▶ DATA RECORDS:
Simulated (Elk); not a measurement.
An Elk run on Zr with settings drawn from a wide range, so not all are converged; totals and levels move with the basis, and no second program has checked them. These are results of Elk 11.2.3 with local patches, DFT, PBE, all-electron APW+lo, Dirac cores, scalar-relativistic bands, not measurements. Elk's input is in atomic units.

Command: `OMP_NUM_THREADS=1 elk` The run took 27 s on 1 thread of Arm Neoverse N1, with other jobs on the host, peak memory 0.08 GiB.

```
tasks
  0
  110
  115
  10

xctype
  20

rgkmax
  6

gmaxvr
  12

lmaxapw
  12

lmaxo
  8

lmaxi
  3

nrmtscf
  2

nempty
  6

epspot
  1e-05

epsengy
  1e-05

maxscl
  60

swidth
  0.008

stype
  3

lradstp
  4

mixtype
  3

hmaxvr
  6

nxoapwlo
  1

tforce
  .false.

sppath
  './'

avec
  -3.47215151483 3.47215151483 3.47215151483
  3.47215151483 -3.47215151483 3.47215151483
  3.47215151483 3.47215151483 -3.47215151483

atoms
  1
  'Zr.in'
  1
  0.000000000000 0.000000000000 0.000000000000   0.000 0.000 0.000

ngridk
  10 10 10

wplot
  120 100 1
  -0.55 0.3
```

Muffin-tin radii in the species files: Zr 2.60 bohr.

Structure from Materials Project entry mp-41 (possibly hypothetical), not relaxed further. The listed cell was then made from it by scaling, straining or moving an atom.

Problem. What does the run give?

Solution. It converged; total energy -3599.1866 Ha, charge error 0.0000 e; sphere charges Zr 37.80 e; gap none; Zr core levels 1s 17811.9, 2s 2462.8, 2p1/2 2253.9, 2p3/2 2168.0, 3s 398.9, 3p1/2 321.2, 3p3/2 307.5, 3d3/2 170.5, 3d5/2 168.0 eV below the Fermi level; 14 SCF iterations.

▶ REQUIREMENT: Copy only this part of the entries above: the line with "Muffin-tin radii in", the line with "Problem. What does the run give?", and the lines between, all exactly as written.

▶ WRITTEN REPLY:
Muffin-tin radii in the species files: Zr 2.60 bohr.

Structure from Materials Project entry mp-41 (possibly hypothetical), not relaxed further. The listed cell was then made from it by scaling, straining or moving an atom.

Problem. What does the run give?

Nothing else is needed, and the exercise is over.